### [Entries provided]
============================================================

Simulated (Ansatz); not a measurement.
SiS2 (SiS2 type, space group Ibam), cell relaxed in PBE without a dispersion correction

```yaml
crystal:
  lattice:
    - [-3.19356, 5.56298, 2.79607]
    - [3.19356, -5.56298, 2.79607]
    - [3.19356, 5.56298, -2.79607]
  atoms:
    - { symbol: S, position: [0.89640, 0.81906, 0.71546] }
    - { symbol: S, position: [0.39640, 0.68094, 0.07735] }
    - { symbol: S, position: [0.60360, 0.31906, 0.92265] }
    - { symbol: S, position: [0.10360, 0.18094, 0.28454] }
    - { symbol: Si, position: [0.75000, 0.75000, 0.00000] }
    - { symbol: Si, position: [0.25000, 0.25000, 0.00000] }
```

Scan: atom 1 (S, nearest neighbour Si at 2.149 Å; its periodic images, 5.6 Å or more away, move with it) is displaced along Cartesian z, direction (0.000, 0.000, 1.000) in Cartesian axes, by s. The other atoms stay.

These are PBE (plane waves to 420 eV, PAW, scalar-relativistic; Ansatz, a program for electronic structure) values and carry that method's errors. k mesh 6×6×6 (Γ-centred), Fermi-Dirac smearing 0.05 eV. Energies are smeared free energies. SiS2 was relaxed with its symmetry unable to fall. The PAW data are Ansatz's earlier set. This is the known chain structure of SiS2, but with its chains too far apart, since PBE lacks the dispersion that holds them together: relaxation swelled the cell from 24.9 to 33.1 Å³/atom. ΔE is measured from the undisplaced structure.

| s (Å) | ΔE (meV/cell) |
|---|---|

============================================================

### [Brief]
Set the entries above down again, each one exactly as written.

### [Task solution]
Simulated (Ansatz); not a measurement.
SiS2 (SiS2 type, space group Ibam), cell relaxed in PBE without a dispersion correction

```yaml
crystal:
  lattice:
    - [-3.19356, 5.56298, 2.79607]
    - [3.19356, -5.56298, 2.79607]
    - [3.19356, 5.56298, -2.79607]
  atoms:
    - { symbol: S, position: [0.89640, 0.81906, 0.71546] }
    - { symbol: S, position: [0.39640, 0.68094, 0.07735] }
    - { symbol: S, position: [0.60360, 0.31906, 0.92265] }
    - { symbol: S, position: [0.10360, 0.18094, 0.28454] }
    - { symbol: Si, position: [0.75000, 0.75000, 0.00000] }
    - { symbol: Si, position: [0.25000, 0.25000, 0.00000] }
```

Scan: atom 1 (S, nearest neighbour Si at 2.149 Å; its periodic images, 5.6 Å or more away, move with it) is displaced along Cartesian z, direction (0.000, 0.000, 1.000) in Cartesian axes, by s. The other atoms stay.

These are PBE (plane waves to 420 eV, PAW, scalar-relativistic; Ansatz, a program for electronic structure) values and carry that method's errors. k mesh 6×6×6 (Γ-centred), Fermi-Dirac smearing 0.05 eV. Energies are smeared free energies. SiS2 was relaxed with its symmetry unable to fall. The PAW data are Ansatz's earlier set. This is the known chain structure of SiS2, but with its chains too far apart, since PBE lacks the dispersion that holds them together: relaxation swelled the cell from 24.9 to 33.1 Å³/atom. ΔE is measured from the undisplaced structure.

| s (Å) | ΔE (meV/cell) |
|---|---|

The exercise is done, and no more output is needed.